# [ACTIVITY]
Type out the data below in its entirety, exactly as given.

# [RECORD EXTRACTS]
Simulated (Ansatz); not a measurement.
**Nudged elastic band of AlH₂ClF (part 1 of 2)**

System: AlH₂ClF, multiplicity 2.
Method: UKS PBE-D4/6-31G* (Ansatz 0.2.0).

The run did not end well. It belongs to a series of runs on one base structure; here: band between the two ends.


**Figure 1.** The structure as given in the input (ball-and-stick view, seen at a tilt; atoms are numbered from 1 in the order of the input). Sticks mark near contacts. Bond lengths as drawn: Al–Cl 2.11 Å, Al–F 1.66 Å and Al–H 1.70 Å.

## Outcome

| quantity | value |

# [YOUR SOLUTION]
Simulated (Ansatz); not a measurement.
**Nudged elastic band of AlH₂ClF (part 1 of 2)**

System: AlH₂ClF, multiplicity 2.
Method: UKS PBE-D4/6-31G* (Ansatz 0.2.0).

The run did not end well. It belongs to a series of runs on one base structure; here: band between the two ends.


**Figure 1.** The structure as given in the input (ball-and-stick view, seen at a tilt; atoms are numbered from 1 in the order of the input). Sticks mark near contacts. Bond lengths as drawn: Al–Cl 2.11 Å, Al–F 1.66 Å and Al–H 1.70 Å.

## Outcome

| quantity | value |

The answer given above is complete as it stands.